(Beginning of Data)
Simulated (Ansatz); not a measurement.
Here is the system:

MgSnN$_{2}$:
(End of Data)

▶ [Work order]:
Exact copies of all the entries above are required.

▶ [Written response]:
Simulated (Ansatz); not a measurement.
Here is the system:

MgSnN$_{2}$:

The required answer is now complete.